_Assignment_:
Transcribe the entire listing below exactly.

_Source data_:
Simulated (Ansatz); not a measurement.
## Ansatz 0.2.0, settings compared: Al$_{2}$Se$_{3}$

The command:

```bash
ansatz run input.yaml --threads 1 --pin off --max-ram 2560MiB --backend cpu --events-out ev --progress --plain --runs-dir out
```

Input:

_Problem solution_:
Simulated (Ansatz); not a measurement.
## Ansatz 0.2.0, settings compared: Al$_{2}$Se$_{3}$

The command:

```bash
ansatz run input.yaml --threads 1 --pin off --max-ram 2560MiB --backend cpu --events-out ev --progress --plain --runs-dir out
```

Input:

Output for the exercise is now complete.